※ ※ ※
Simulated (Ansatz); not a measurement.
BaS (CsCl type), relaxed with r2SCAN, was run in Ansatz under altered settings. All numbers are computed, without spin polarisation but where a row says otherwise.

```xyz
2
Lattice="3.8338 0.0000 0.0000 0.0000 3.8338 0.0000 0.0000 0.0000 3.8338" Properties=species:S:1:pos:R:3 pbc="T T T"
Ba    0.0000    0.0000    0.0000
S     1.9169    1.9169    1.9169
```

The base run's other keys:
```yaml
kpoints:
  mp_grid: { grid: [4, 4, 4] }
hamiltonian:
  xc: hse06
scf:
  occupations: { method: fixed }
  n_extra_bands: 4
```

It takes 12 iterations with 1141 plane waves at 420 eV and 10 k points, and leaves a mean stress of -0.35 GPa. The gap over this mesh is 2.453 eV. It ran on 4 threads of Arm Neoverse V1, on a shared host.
※ ※ ※

WORK TASK> Copy the listing above out again in its entirety, exactly as written.

TASK RESULT>
Simulated (Ansatz); not a measurement.
BaS (CsCl type), relaxed with r2SCAN, was run in Ansatz under altered settings. All numbers are computed, without spin polarisation but where a row says otherwise.

```xyz
2
Lattice="3.8338 0.0000 0.0000 0.0000 3.8338 0.0000 0.0000 0.0000 3.8338" Properties=species:S:1:pos:R:3 pbc="T T T"
Ba    0.0000    0.0000    0.0000
S     1.9169    1.9169    1.9169
```

The base run's other keys:
```yaml
kpoints:
  mp_grid: { grid: [4, 4, 4] }
hamiltonian:
  xc: hse06
scf:
  occupations: { method: fixed }
  n_extra_bands: 4
```

It takes 12 iterations with 1141 plane waves at 420 eV and 10 k points, and leaves a mean stress of -0.35 GPa. The gap over this mesh is 2.453 eV. It ran on 4 threads of Arm Neoverse V1, on a shared host.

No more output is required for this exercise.